[Data listing Boundary: Start]
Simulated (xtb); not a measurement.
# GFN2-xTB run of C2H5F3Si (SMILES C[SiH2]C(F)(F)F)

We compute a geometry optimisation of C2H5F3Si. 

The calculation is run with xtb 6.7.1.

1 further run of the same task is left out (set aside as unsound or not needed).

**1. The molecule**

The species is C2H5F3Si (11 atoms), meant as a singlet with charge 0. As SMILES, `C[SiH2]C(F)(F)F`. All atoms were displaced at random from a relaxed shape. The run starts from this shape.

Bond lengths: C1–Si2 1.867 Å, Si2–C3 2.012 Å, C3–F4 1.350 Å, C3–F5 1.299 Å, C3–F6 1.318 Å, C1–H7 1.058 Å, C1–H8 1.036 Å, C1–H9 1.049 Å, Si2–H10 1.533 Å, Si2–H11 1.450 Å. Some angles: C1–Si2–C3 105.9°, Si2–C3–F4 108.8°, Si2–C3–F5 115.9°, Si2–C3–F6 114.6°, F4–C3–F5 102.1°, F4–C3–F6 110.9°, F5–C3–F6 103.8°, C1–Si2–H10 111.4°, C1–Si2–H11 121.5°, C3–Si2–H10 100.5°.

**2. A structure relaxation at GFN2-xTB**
[Data listing Boundary: End]

## Work item
Once you have read the records above, output each of them verbatim.

## Answer box
Simulated (xtb); not a measurement.
# GFN2-xTB run of C2H5F3Si (SMILES C[SiH2]C(F)(F)F)

We compute a geometry optimisation of C2H5F3Si. 

The calculation is run with xtb 6.7.1.

1 further run of the same task is left out (set aside as unsound or not needed).

**1. The molecule**

The species is C2H5F3Si (11 atoms), meant as a singlet with charge 0. As SMILES, `C[SiH2]C(F)(F)F`. All atoms were displaced at random from a relaxed shape. The run starts from this shape.

Bond lengths: C1–Si2 1.867 Å, Si2–C3 2.012 Å, C3–F4 1.350 Å, C3–F5 1.299 Å, C3–F6 1.318 Å, C1–H7 1.058 Å, C1–H8 1.036 Å, C1–H9 1.049 Å, Si2–H10 1.533 Å, Si2–H11 1.450 Å. Some angles: C1–Si2–C3 105.9°, Si2–C3–F4 108.8°, Si2–C3–F5 115.9°, Si2–C3–F6 114.6°, F4–C3–F5 102.1°, F4–C3–F6 110.9°, F5–C3–F6 103.8°, C1–Si2–H10 111.4°, C1–Si2–H11 121.5°, C3–Si2–H10 100.5°.

**2. A structure relaxation at GFN2-xTB**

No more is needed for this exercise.